>>
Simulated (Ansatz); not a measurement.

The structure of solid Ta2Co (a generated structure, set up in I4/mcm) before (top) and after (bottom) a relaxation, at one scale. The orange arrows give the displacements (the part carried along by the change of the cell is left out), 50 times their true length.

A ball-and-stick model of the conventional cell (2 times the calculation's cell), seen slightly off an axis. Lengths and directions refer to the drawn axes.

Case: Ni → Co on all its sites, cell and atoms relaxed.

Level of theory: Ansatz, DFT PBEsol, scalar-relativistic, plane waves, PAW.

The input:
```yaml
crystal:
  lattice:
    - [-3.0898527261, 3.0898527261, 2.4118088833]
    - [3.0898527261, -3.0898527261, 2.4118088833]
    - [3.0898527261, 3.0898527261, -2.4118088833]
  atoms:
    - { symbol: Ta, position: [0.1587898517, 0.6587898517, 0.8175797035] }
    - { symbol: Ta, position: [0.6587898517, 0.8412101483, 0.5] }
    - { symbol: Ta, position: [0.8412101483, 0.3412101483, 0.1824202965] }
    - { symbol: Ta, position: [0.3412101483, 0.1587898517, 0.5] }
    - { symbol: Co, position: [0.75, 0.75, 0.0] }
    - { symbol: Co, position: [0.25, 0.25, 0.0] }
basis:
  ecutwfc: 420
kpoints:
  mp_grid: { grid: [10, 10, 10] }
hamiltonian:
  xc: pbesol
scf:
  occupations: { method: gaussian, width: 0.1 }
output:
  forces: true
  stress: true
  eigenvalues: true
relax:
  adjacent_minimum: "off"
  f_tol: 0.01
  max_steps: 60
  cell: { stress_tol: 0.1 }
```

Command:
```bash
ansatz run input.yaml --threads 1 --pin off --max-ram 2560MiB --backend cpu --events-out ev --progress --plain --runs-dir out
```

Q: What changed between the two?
<<

● Exercise
Among the records above, repeat exactly the line with "The structure of", the line with "A ball-and-stick model", and every line in between, and only those.

● Your response
The structure of solid Ta2Co (a generated structure, set up in I4/mcm) before (top) and after (bottom) a relaxation, at one scale. The orange arrows give the displacements (the part carried along by the change of the cell is left out), 50 times their true length.

A ball-and-stick model of the conventional cell (2 times the calculation's cell), seen slightly off an axis. Lengths and directions refer to the drawn axes.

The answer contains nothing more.